**Brief**
Exactly the lines from the start of the data through the line containing "Caveats: the PAW" should be output, with both ends kept and nothing added.

**Supplied data**
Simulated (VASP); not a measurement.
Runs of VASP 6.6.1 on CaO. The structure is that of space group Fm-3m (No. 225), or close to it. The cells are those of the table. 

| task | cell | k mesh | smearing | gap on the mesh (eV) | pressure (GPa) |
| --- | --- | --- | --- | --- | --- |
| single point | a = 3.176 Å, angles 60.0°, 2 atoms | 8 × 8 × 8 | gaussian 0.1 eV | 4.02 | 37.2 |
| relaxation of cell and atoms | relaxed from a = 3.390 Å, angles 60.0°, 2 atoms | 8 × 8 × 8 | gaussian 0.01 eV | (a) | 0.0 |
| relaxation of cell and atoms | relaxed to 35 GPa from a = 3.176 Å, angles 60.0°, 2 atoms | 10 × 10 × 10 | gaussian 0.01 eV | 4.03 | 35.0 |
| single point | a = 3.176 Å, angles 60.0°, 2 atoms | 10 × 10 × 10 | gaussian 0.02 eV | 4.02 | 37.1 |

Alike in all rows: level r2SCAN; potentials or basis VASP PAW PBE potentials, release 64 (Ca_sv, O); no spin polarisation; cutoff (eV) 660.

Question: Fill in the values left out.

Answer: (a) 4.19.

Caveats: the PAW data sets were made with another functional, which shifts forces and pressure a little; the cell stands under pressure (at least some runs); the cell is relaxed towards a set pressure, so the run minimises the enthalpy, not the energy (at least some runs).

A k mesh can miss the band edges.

**Exercise solution**
Simulated (VASP); not a measurement.
Runs of VASP 6.6.1 on CaO. The structure is that of space group Fm-3m (No. 225), or close to it. The cells are those of the table. 

| task | cell | k mesh | smearing | gap on the mesh (eV) | pressure (GPa) |
| --- | --- | --- | --- | --- | --- |
| single point | a = 3.176 Å, angles 60.0°, 2 atoms | 8 × 8 × 8 | gaussian 0.1 eV | 4.02 | 37.2 |
| relaxation of cell and atoms | relaxed from a = 3.390 Å, angles 60.0°, 2 atoms | 8 × 8 × 8 | gaussian 0.01 eV | (a) | 0.0 |
| relaxation of cell and atoms | relaxed to 35 GPa from a = 3.176 Å, angles 60.0°, 2 atoms | 10 × 10 × 10 | gaussian 0.01 eV | 4.03 | 35.0 |
| single point | a = 3.176 Å, angles 60.0°, 2 atoms | 10 × 10 × 10 | gaussian 0.02 eV | 4.02 | 37.1 |

Alike in all rows: level r2SCAN; potentials or basis VASP PAW PBE potentials, release 64 (Ca_sv, O); no spin polarisation; cutoff (eV) 660.

Question: Fill in the values left out.

Answer: (a) 4.19.

Caveats: the PAW data sets were made with another functional, which shifts forces and pressure a little; the cell stands under pressure (at least some runs); the cell is relaxed towards a set pressure, so the run minimises the enthalpy, not the energy (at least some runs).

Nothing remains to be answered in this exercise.